___ Recorded data

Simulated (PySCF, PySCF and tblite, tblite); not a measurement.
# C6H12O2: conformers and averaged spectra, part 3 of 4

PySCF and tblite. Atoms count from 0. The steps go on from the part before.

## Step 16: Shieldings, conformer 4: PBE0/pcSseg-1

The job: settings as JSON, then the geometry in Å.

______

* **Work task**
Repeat each record verbatim.

* **Task answer**
Simulated (PySCF, PySCF and tblite, tblite); not a measurement.
# C6H12O2: conformers and averaged spectra, part 3 of 4

PySCF and tblite. Atoms count from 0. The steps go on from the part before.

## Step 16: Shieldings, conformer 4: PBE0/pcSseg-1

The job: settings as JSON, then the geometry in Å.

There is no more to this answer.